(Beginning of The data)

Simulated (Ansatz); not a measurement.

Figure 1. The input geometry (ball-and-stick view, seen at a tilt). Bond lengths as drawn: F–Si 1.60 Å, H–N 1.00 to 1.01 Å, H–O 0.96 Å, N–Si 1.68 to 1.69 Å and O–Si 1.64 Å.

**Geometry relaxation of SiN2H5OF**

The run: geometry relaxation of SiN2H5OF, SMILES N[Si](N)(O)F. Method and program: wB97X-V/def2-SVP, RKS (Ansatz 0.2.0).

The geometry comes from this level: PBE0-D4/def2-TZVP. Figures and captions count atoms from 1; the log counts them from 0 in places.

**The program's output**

(End of The data)

Work instruction
Each line from the beginning of the entries to the line with "The geometry comes" must be repeated exactly, with both end lines kept and no other lines given.

Your solution
Simulated (Ansatz); not a measurement.

Figure 1. The input geometry (ball-and-stick view, seen at a tilt). Bond lengths as drawn: F–Si 1.60 Å, H–N 1.00 to 1.01 Å, H–O 0.96 Å, N–Si 1.68 to 1.69 Å and O–Si 1.64 Å.

**Geometry relaxation of SiN2H5OF**

The run: geometry relaxation of SiN2H5OF, SMILES N[Si](N)(O)F. Method and program: wB97X-V/def2-SVP, RKS (Ansatz 0.2.0).

The geometry comes from this level: PBE0-D4/def2-TZVP. Figures and captions count atoms from 1; the log counts them from 0 in places.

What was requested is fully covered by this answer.